▶ _SOURCE DATA_:
- - - - -
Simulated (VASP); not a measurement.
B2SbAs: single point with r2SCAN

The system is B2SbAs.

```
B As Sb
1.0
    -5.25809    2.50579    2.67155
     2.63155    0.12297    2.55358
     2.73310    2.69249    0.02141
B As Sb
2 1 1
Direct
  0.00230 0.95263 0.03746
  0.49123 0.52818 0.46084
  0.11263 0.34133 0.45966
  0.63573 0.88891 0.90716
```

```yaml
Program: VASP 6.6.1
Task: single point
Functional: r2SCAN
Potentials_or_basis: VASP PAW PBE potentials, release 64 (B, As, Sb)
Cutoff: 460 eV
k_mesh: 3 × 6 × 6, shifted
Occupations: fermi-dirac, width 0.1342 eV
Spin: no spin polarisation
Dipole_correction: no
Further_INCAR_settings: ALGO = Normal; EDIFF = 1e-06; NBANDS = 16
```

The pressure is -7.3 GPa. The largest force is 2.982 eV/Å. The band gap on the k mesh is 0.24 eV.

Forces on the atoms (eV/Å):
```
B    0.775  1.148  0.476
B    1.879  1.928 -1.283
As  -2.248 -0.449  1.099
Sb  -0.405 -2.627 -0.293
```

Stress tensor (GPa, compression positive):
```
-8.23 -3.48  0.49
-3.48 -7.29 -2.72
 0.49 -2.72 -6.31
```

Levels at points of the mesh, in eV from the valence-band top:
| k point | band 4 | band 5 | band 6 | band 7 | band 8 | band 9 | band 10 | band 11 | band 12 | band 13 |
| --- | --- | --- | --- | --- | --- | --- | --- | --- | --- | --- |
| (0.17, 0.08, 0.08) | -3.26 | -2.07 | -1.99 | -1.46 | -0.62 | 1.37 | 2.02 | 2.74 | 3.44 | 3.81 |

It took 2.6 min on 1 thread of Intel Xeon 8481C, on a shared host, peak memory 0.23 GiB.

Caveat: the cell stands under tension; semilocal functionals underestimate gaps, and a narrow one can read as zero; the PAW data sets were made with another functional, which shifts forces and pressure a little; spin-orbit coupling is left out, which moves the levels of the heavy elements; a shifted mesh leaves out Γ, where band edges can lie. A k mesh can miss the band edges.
- - - - -

▶ _REQUIREMENT_:
The line with "It took 2.6" marks the end; reproduce exactly every line from the start of the entries up to it, that line included.

▶ _REPLY_:
Simulated (VASP); not a measurement.
B2SbAs: single point with r2SCAN

The system is B2SbAs.

```
B As Sb
1.0
    -5.25809    2.50579    2.67155
     2.63155    0.12297    2.55358
     2.73310    2.69249    0.02141
B As Sb
2 1 1
Direct
  0.00230 0.95263 0.03746
  0.49123 0.52818 0.46084
  0.11263 0.34133 0.45966
  0.63573 0.88891 0.90716
```

```yaml
Program: VASP 6.6.1
Task: single point
Functional: r2SCAN
Potentials_or_basis: VASP PAW PBE potentials, release 64 (B, As, Sb)
Cutoff: 460 eV
k_mesh: 3 × 6 × 6, shifted
Occupations: fermi-dirac, width 0.1342 eV
Spin: no spin polarisation
Dipole_correction: no
Further_INCAR_settings: ALGO = Normal; EDIFF = 1e-06; NBANDS = 16
```

The pressure is -7.3 GPa. The largest force is 2.982 eV/Å. The band gap on the k mesh is 0.24 eV.

Forces on the atoms (eV/Å):
```
B    0.775  1.148  0.476
B    1.879  1.928 -1.283
As  -2.248 -0.449  1.099
Sb  -0.405 -2.627 -0.293
```

Stress tensor (GPa, compression positive):
```
-8.23 -3.48  0.49
-3.48 -7.29 -2.72
 0.49 -2.72 -6.31
```

Levels at points of the mesh, in eV from the valence-band top:
| k point | band 4 | band 5 | band 6 | band 7 | band 8 | band 9 | band 10 | band 11 | band 12 | band 13 |
| --- | --- | --- | --- | --- | --- | --- | --- | --- | --- | --- |
| (0.17, 0.08, 0.08) | -3.26 | -2.07 | -1.99 | -1.46 | -0.62 | 1.37 | 2.02 | 2.74 | 3.44 | 3.81 |

It took 2.6 min on 1 thread of Intel Xeon 8481C, on a shared host, peak memory 0.23 GiB.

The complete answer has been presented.